Activity
Retype everything in the entries that follow, exactly as shown.

[[ Dataset content open ]]

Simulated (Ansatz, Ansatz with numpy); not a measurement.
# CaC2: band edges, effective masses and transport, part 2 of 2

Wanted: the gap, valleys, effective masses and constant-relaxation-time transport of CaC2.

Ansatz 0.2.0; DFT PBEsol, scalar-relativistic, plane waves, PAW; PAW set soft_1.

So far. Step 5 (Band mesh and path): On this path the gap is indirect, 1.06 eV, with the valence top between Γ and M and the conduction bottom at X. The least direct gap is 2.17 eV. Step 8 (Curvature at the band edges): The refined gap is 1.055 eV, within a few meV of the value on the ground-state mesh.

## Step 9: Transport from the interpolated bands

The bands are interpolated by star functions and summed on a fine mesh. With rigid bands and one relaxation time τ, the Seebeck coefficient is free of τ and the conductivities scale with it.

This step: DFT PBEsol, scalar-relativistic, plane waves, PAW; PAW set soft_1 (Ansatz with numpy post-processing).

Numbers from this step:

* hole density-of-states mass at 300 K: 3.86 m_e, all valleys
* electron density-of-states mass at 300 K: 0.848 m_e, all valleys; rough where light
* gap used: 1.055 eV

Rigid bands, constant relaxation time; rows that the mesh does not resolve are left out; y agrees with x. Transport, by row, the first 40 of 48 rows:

[[ Dataset content closed ]]

Task answer
Simulated (Ansatz, Ansatz with numpy); not a measurement.
# CaC2: band edges, effective masses and transport, part 2 of 2

Wanted: the gap, valleys, effective masses and constant-relaxation-time transport of CaC2.

Ansatz 0.2.0; DFT PBEsol, scalar-relativistic, plane waves, PAW; PAW set soft_1.

So far. Step 5 (Band mesh and path): On this path the gap is indirect, 1.06 eV, with the valence top between Γ and M and the conduction bottom at X. The least direct gap is 2.17 eV. Step 8 (Curvature at the band edges): The refined gap is 1.055 eV, within a few meV of the value on the ground-state mesh.

## Step 9: Transport from the interpolated bands

The bands are interpolated by star functions and summed on a fine mesh. With rigid bands and one relaxation time τ, the Seebeck coefficient is free of τ and the conductivities scale with it.

This step: DFT PBEsol, scalar-relativistic, plane waves, PAW; PAW set soft_1 (Ansatz with numpy post-processing).

Numbers from this step:

* hole density-of-states mass at 300 K: 3.86 m_e, all valleys
* electron density-of-states mass at 300 K: 0.848 m_e, all valleys; rough where light
* gap used: 1.055 eV

Rigid bands, constant relaxation time; rows that the mesh does not resolve are left out; y agrees with x. Transport, by row, the first 40 of 48 rows:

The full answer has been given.